▶ **WORK TASK**
Find the line with "Fill in the missing entries." in the entries below, then reproduce it and every line after it down to and including the line with "Caveats: the cell", exactly.

▶ **THE DATA**
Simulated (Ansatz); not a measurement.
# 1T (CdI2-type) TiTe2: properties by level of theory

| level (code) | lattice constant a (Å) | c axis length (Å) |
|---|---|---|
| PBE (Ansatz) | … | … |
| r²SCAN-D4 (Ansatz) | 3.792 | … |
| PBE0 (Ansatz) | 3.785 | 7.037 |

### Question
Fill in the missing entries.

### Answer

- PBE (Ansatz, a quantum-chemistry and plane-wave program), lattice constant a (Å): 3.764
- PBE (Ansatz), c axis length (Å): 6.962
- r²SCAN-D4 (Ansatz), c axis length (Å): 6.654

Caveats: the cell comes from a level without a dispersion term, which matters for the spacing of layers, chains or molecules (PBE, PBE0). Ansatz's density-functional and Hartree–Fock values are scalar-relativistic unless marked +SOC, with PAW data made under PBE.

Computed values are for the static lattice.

▶ **EXERCISE RESPONSE**
Fill in the missing entries.

### Answer

- PBE (Ansatz, a quantum-chemistry and plane-wave program), lattice constant a (Å): 3.764
- PBE (Ansatz), c axis length (Å): 6.962
- r²SCAN-D4 (Ansatz), c axis length (Å): 6.654

Caveats: the cell comes from a level without a dispersion term, which matters for the spacing of layers, chains or molecules (PBE, PBE0). Ansatz's density-functional and Hartree–Fock values are scalar-relativistic unless marked +SOC, with PAW data made under PBE.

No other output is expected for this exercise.